- [ACTIVITY]: Copy out exactly the lines from the first line of the material below through the line containing "Quantity | Value |", and nothing beyond them.

- [GIVEN INFORMATION]:
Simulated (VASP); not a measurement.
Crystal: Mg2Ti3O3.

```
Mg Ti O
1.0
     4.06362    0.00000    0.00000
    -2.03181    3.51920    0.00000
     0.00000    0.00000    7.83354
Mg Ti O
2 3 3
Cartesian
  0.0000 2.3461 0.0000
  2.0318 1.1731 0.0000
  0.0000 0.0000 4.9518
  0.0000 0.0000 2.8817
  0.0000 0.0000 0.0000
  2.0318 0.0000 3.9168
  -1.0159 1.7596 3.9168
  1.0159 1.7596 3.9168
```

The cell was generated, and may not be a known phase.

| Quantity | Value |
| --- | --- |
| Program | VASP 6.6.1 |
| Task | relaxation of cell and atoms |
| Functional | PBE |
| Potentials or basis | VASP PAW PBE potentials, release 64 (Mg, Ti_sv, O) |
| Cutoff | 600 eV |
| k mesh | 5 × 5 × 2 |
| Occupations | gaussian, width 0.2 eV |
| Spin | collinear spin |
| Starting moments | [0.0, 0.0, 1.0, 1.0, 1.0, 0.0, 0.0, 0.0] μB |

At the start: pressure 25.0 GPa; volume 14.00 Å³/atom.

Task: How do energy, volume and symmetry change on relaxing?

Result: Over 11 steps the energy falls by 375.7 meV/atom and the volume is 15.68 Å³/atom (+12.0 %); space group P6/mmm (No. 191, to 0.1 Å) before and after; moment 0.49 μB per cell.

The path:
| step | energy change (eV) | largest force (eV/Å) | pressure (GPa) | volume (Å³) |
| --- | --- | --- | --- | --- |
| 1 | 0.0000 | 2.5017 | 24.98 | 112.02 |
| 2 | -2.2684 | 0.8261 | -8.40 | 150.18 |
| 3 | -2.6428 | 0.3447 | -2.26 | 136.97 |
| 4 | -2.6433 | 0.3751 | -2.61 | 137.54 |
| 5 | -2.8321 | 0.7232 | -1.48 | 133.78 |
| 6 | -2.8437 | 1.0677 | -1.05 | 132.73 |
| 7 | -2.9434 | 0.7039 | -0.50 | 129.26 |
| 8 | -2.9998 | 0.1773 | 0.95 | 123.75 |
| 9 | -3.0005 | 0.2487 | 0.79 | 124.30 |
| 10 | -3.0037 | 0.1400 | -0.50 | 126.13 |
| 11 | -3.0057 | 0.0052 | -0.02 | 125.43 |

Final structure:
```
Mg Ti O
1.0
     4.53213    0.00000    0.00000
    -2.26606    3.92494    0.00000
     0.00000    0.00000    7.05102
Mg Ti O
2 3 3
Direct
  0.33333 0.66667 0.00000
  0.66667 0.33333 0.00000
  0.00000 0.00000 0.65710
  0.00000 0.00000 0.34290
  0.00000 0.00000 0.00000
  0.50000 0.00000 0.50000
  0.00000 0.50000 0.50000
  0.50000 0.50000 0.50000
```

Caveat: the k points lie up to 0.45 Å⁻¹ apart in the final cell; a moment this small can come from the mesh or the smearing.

- [RESPONSE BOX]:
Simulated (VASP); not a measurement.
Crystal: Mg2Ti3O3.

```
Mg Ti O
1.0
     4.06362    0.00000    0.00000
    -2.03181    3.51920    0.00000
     0.00000    0.00000    7.83354
Mg Ti O
2 3 3
Cartesian
  0.0000 2.3461 0.0000
  2.0318 1.1731 0.0000
  0.0000 0.0000 4.9518
  0.0000 0.0000 2.8817
  0.0000 0.0000 0.0000
  2.0318 0.0000 3.9168
  -1.0159 1.7596 3.9168
  1.0159 1.7596 3.9168
```

The cell was generated, and may not be a known phase.

| Quantity | Value |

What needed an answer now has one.